##########
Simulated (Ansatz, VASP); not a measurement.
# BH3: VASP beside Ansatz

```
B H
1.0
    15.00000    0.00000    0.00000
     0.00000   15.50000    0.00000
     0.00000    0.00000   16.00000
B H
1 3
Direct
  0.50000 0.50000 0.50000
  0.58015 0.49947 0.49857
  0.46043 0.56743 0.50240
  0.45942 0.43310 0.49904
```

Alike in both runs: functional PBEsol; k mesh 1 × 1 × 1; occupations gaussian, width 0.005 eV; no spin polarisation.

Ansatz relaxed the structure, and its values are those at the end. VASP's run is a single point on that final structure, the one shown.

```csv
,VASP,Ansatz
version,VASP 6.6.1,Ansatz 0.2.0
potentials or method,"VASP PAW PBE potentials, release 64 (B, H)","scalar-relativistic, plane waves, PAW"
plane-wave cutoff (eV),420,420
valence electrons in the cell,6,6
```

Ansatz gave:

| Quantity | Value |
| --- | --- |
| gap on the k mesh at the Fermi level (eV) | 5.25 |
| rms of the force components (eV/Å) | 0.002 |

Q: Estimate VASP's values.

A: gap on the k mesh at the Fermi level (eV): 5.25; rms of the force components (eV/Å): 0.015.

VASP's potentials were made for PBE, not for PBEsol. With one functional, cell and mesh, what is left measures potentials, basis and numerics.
##########

From the material above, copy exactly the lines between the line holding "# BH3: VASP beside Ansatz" and the line holding "Q: Estimate VASP's values.", inclusive, and only those.

> _Written answer_
# BH3: VASP beside Ansatz

```
B H
1.0
    15.00000    0.00000    0.00000
     0.00000   15.50000    0.00000
     0.00000    0.00000   16.00000
B H
1 3
Direct
  0.50000 0.50000 0.50000
  0.58015 0.49947 0.49857
  0.46043 0.56743 0.50240
  0.45942 0.43310 0.49904
```

Alike in both runs: functional PBEsol; k mesh 1 × 1 × 1; occupations gaussian, width 0.005 eV; no spin polarisation.

Ansatz relaxed the structure, and its values are those at the end. VASP's run is a single point on that final structure, the one shown.

```csv
,VASP,Ansatz
version,VASP 6.6.1,Ansatz 0.2.0
potentials or method,"VASP PAW PBE potentials, release 64 (B, H)","scalar-relativistic, plane waves, PAW"
plane-wave cutoff (eV),420,420
valence electrons in the cell,6,6
```

Ansatz gave:

| Quantity | Value |
| --- | --- |
| gap on the k mesh at the Fermi level (eV) | 5.25 |
| rms of the force components (eV/Å) | 0.002 |

Q: Estimate VASP's values.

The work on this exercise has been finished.